WORK TASK: Output each line of the data word for word, from the first through the line that holds "Space group P6/mmm.", and leave off whatever follows.

+ + + + + + +

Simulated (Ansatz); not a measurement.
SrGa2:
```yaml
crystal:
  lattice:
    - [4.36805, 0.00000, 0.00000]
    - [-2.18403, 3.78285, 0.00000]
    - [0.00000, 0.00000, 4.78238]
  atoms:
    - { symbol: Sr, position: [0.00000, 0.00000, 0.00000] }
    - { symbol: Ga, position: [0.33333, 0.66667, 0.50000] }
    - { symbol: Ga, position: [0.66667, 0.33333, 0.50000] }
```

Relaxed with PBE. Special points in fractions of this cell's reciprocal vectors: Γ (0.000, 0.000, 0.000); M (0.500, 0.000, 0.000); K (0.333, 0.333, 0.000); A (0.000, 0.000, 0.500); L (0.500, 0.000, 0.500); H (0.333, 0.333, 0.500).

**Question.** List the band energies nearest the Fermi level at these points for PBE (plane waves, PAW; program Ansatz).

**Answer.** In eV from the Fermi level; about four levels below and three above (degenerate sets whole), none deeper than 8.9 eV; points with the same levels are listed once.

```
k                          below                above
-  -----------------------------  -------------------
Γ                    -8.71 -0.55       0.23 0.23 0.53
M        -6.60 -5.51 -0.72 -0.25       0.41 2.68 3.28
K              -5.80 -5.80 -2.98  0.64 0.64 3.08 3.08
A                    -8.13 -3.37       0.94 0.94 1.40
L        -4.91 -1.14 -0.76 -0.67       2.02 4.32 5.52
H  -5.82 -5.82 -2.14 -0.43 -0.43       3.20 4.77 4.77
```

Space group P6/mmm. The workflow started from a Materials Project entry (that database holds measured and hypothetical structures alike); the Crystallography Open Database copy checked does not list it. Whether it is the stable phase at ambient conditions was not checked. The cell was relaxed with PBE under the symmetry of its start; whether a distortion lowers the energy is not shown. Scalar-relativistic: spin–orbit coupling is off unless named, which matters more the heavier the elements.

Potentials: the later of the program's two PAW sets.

+ + + + + + +

ANSWER BOX:
Simulated (Ansatz); not a measurement.
SrGa2:
```yaml
crystal:
  lattice:
    - [4.36805, 0.00000, 0.00000]
    - [-2.18403, 3.78285, 0.00000]
    - [0.00000, 0.00000, 4.78238]
  atoms:
    - { symbol: Sr, position: [0.00000, 0.00000, 0.00000] }
    - { symbol: Ga, position: [0.33333, 0.66667, 0.50000] }
    - { symbol: Ga, position: [0.66667, 0.33333, 0.50000] }
```

Relaxed with PBE. Special points in fractions of this cell's reciprocal vectors: Γ (0.000, 0.000, 0.000); M (0.500, 0.000, 0.000); K (0.333, 0.333, 0.000); A (0.000, 0.000, 0.500); L (0.500, 0.000, 0.500); H (0.333, 0.333, 0.500).

**Question.** List the band energies nearest the Fermi level at these points for PBE (plane waves, PAW; program Ansatz).

**Answer.** In eV from the Fermi level; about four levels below and three above (degenerate sets whole), none deeper than 8.9 eV; points with the same levels are listed once.

```
k                          below                above
-  -----------------------------  -------------------
Γ                    -8.71 -0.55       0.23 0.23 0.53
M        -6.60 -5.51 -0.72 -0.25       0.41 2.68 3.28
K              -5.80 -5.80 -2.98  0.64 0.64 3.08 3.08
A                    -8.13 -3.37       0.94 0.94 1.40
L        -4.91 -1.14 -0.76 -0.67       2.02 4.32 5.52
H  -5.82 -5.82 -2.14 -0.43 -0.43       3.20 4.77 4.77
```

Space group P6/mmm. The workflow started from a Materials Project entry (that database holds measured and hypothetical structures alike); the Crystallography Open Database copy checked does not list it. Whether it is the stable phase at ambient conditions was not checked. The cell was relaxed with PBE under the symmetry of its start; whether a distortion lowers the energy is not shown. Scalar-relativistic: spin–orbit coupling is off unless named, which matters more the heavier the elements.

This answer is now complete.